◆ Assigned task:
Below are records that must be duplicated exactly.

◆ Information supplied:
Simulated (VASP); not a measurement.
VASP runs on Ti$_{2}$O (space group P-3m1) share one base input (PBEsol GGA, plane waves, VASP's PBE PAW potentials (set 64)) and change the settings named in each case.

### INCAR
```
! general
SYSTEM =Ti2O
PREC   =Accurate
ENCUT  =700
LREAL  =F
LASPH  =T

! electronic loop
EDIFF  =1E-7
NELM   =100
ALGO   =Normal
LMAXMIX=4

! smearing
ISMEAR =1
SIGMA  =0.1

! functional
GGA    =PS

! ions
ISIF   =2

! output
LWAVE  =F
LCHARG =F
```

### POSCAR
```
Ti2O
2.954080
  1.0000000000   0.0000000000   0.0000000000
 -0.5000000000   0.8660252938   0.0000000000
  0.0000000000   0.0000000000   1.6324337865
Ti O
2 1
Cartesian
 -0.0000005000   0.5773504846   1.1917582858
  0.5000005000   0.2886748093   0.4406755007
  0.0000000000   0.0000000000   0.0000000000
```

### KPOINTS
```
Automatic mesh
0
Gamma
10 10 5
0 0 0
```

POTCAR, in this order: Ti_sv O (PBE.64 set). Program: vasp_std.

◆ Answer section:
Simulated (VASP); not a measurement.
VASP runs on Ti$_{2}$O (space group P-3m1) share one base input (PBEsol GGA, plane waves, VASP's PBE PAW potentials (set 64)) and change the settings named in each case.

### INCAR
```
! general
SYSTEM =Ti2O
PREC   =Accurate
ENCUT  =700
LREAL  =F
LASPH  =T

! electronic loop
EDIFF  =1E-7
NELM   =100
ALGO   =Normal
LMAXMIX=4

! smearing
ISMEAR =1
SIGMA  =0.1

! functional
GGA    =PS

! ions
ISIF   =2

! output
LWAVE  =F
LCHARG =F
```

### POSCAR
```
Ti2O
2.954080
  1.0000000000   0.0000000000   0.0000000000
 -0.5000000000   0.8660252938   0.0000000000
  0.0000000000   0.0000000000   1.6324337865
Ti O
2 1
Cartesian
 -0.0000005000   0.5773504846   1.1917582858
  0.5000005000   0.2886748093   0.4406755007
  0.0000000000   0.0000000000   0.0000000000
```

### KPOINTS
```
Automatic mesh
0
Gamma
10 10 5
0 0 0
```

POTCAR, in this order: Ti_sv O (PBE.64 set). Program: vasp_std.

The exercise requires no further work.